__ASSIGNMENT__
Each record, in full, must be restated word for word.

__MATERIAL SUPPLIED__
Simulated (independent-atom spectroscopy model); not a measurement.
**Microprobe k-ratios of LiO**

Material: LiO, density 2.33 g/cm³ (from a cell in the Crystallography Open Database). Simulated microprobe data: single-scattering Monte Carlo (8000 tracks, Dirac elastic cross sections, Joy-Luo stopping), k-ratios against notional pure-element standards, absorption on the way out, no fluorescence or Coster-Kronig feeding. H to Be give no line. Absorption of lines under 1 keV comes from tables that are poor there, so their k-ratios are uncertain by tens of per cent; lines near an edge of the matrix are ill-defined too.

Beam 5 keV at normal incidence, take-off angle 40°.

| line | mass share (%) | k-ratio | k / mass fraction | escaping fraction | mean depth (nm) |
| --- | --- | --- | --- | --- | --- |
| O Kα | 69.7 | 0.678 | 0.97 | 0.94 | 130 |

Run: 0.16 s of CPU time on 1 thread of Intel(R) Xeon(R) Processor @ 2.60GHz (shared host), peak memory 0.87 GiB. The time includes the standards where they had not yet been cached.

__TASK SOLUTION__
Simulated (independent-atom spectroscopy model); not a measurement.
**Microprobe k-ratios of LiO**

Material: LiO, density 2.33 g/cm³ (from a cell in the Crystallography Open Database). Simulated microprobe data: single-scattering Monte Carlo (8000 tracks, Dirac elastic cross sections, Joy-Luo stopping), k-ratios against notional pure-element standards, absorption on the way out, no fluorescence or Coster-Kronig feeding. H to Be give no line. Absorption of lines under 1 keV comes from tables that are poor there, so their k-ratios are uncertain by tens of per cent; lines near an edge of the matrix are ill-defined too.

Beam 5 keV at normal incidence, take-off angle 40°.

| line | mass share (%) | k-ratio | k / mass fraction | escaping fraction | mean depth (nm) |
| --- | --- | --- | --- | --- | --- |
| O Kα | 69.7 | 0.678 | 0.97 | 0.94 | 130 |

Run: 0.16 s of CPU time on 1 thread of Intel(R) Xeon(R) Processor @ 2.60GHz (shared host), peak memory 0.87 GiB. The time includes the standards where they had not yet been cached.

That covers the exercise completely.